Entries supplied ::

******************************

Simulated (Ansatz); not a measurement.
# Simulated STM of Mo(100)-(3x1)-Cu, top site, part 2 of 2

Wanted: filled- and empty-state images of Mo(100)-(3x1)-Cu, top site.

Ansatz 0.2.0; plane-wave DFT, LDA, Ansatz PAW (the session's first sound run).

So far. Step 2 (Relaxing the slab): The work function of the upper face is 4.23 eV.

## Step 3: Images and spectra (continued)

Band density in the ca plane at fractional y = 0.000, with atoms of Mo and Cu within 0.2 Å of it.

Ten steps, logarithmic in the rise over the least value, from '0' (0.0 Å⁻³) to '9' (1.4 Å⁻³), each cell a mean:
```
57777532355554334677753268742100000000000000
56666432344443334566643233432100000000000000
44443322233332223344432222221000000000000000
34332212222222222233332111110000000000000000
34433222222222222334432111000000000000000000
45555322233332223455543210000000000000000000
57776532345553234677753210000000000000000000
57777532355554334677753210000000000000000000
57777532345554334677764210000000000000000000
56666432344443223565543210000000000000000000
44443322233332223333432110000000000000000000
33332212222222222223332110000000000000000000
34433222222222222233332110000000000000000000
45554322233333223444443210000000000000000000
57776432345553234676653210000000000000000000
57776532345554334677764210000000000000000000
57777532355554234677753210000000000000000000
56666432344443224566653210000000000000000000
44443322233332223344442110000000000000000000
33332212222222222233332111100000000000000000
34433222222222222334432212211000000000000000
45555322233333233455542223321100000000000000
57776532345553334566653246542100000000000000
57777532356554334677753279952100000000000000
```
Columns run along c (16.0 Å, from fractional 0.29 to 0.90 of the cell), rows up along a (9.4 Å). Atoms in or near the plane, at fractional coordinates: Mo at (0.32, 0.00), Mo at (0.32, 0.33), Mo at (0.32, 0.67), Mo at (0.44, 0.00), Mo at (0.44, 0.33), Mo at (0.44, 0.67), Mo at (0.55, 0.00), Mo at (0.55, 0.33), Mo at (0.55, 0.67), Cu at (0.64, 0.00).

******************************

Assignment :: Up to and including the line that contains "## Step 3: Images and spectra (continued)", restate word for word every line of the entries, starting from the first.

Answer area ::
Simulated (Ansatz); not a measurement.
# Simulated STM of Mo(100)-(3x1)-Cu, top site, part 2 of 2

Wanted: filled- and empty-state images of Mo(100)-(3x1)-Cu, top site.

Ansatz 0.2.0; plane-wave DFT, LDA, Ansatz PAW (the session's first sound run).

So far. Step 2 (Relaxing the slab): The work function of the upper face is 4.23 eV.

## Step 3: Images and spectra (continued)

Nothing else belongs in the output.